● **Provided information**:
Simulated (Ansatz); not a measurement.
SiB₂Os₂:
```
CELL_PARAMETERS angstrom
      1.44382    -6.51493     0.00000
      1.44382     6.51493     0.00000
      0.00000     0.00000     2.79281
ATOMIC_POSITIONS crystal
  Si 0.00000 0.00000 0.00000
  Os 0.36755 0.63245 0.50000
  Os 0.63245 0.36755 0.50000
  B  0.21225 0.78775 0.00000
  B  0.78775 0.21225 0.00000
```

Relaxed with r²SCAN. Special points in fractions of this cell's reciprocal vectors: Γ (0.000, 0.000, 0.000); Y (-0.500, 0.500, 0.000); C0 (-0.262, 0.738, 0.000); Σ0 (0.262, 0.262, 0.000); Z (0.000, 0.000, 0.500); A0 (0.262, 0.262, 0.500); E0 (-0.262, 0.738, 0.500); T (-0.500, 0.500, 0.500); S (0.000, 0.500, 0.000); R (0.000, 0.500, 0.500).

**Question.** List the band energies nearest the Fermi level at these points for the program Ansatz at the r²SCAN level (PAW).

● **Assignment**: Retype all the data exactly, line for line.

● **Exercise response**:
Simulated (Ansatz); not a measurement.
SiB₂Os₂:
```
CELL_PARAMETERS angstrom
      1.44382    -6.51493     0.00000
      1.44382     6.51493     0.00000
      0.00000     0.00000     2.79281
ATOMIC_POSITIONS crystal
  Si 0.00000 0.00000 0.00000
  Os 0.36755 0.63245 0.50000
  Os 0.63245 0.36755 0.50000
  B  0.21225 0.78775 0.00000
  B  0.78775 0.21225 0.00000
```

Relaxed with r²SCAN. Special points in fractions of this cell's reciprocal vectors: Γ (0.000, 0.000, 0.000); Y (-0.500, 0.500, 0.000); C0 (-0.262, 0.738, 0.000); Σ0 (0.262, 0.262, 0.000); Z (0.000, 0.000, 0.500); A0 (0.262, 0.262, 0.500); E0 (-0.262, 0.738, 0.500); T (-0.500, 0.500, 0.500); S (0.000, 0.500, 0.000); R (0.000, 0.500, 0.500).

**Question.** List the band energies nearest the Fermi level at these points for the program Ansatz at the r²SCAN level (PAW).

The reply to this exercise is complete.